SUPPLIED MATERIAL »
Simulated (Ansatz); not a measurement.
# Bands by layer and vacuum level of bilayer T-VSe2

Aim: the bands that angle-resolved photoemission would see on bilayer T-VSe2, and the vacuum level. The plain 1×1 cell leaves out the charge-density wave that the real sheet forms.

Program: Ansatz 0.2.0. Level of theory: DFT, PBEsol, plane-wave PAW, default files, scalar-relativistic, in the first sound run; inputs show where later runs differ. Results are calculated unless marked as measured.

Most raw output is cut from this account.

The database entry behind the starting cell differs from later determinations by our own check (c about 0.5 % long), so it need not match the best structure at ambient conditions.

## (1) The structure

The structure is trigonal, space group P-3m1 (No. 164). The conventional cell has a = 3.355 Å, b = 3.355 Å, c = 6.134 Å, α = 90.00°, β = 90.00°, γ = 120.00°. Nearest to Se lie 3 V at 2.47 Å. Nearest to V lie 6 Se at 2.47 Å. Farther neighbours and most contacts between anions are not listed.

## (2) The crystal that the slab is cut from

WORK ORDER » Without omitting anything, output the data verbatim.

ANSWER SPACE »
Simulated (Ansatz); not a measurement.
# Bands by layer and vacuum level of bilayer T-VSe2

Aim: the bands that angle-resolved photoemission would see on bilayer T-VSe2, and the vacuum level. The plain 1×1 cell leaves out the charge-density wave that the real sheet forms.

Program: Ansatz 0.2.0. Level of theory: DFT, PBEsol, plane-wave PAW, default files, scalar-relativistic, in the first sound run; inputs show where later runs differ. Results are calculated unless marked as measured.

Most raw output is cut from this account.

The database entry behind the starting cell differs from later determinations by our own check (c about 0.5 % long), so it need not match the best structure at ambient conditions.

## (1) The structure

The structure is trigonal, space group P-3m1 (No. 164). The conventional cell has a = 3.355 Å, b = 3.355 Å, c = 6.134 Å, α = 90.00°, β = 90.00°, γ = 120.00°. Nearest to Se lie 3 V at 2.47 Å. Nearest to V lie 6 Se at 2.47 Å. Farther neighbours and most contacts between anions are not listed.

## (2) The crystal that the slab is cut from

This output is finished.